+++ Extracted data
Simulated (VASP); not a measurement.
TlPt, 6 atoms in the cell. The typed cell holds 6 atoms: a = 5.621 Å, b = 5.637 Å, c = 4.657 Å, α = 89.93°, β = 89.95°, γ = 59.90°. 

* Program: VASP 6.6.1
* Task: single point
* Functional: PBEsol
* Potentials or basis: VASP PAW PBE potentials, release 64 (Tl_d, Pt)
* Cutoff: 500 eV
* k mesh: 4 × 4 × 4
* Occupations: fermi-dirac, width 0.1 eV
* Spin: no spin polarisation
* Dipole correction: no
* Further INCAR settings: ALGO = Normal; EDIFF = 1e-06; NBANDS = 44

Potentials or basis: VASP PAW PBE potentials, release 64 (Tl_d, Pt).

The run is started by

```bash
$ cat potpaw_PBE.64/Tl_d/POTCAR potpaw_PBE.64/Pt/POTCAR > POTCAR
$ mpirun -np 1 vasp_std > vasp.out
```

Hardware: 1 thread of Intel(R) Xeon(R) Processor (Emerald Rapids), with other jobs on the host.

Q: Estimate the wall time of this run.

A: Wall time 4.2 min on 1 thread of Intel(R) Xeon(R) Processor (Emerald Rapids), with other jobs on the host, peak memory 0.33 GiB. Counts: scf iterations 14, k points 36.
++++++

■ **Assignment**
Only the lines above starting at the line that holds "The run is started by" and ending at the line that holds "Q: Estimate the wall time of this run." are to be repeated, exactly and in full.

■ **Answer space**
The run is started by

```bash
$ cat potpaw_PBE.64/Tl_d/POTCAR potpaw_PBE.64/Pt/POTCAR > POTCAR
$ mpirun -np 1 vasp_std > vasp.out
```

Hardware: 1 thread of Intel(R) Xeon(R) Processor (Emerald Rapids), with other jobs on the host.

Q: Estimate the wall time of this run.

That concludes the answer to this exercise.